**SUPPLIED INFORMATION:**
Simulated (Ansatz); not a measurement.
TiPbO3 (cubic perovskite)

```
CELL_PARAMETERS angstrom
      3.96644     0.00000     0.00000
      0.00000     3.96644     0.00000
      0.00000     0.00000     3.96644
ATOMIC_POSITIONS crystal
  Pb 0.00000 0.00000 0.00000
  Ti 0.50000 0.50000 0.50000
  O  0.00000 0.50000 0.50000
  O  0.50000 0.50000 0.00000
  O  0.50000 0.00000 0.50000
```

**ACTION ITEM:**
For this exercise, retype the complete listing exactly.

**PROBLEM SOLUTION:**
Simulated (Ansatz); not a measurement.
TiPbO3 (cubic perovskite)

```
CELL_PARAMETERS angstrom
      3.96644     0.00000     0.00000
      0.00000     3.96644     0.00000
      0.00000     0.00000     3.96644
ATOMIC_POSITIONS crystal
  Pb 0.00000 0.00000 0.00000
  Ti 0.50000 0.50000 0.50000
  O  0.00000 0.50000 0.50000
  O  0.50000 0.50000 0.00000
  O  0.50000 0.00000 0.50000
```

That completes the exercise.